***** Dataset records

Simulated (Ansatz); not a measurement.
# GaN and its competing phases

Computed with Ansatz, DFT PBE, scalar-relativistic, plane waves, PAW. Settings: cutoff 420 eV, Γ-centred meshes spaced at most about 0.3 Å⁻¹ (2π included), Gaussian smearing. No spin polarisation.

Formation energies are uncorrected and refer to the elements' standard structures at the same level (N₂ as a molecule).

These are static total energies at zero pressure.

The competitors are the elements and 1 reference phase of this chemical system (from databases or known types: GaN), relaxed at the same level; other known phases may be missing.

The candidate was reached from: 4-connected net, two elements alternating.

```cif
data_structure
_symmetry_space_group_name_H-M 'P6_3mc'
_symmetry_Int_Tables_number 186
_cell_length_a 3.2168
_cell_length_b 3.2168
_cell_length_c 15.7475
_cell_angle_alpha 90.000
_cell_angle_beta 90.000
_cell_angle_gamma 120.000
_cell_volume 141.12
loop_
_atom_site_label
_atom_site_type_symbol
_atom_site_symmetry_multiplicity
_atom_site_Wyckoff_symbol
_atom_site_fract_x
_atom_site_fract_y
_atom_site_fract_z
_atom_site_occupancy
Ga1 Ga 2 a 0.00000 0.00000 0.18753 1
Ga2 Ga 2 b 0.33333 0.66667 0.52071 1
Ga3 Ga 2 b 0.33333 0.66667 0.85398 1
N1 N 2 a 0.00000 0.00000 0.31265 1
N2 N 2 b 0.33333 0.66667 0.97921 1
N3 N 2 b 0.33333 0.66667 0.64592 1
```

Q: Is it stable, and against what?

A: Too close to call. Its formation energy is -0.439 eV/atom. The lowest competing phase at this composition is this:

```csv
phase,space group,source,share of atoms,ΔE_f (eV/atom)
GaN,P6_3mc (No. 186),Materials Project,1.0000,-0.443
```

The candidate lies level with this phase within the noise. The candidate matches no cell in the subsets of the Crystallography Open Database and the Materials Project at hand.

**********

— Action item —
Begin with the line that has "Formation energies are" in the listing above and end after the line that has "These are static"; output those lines exactly.

— Exercise output —
Formation energies are uncorrected and refer to the elements' standard structures at the same level (N₂ as a molecule).

These are static total energies at zero pressure.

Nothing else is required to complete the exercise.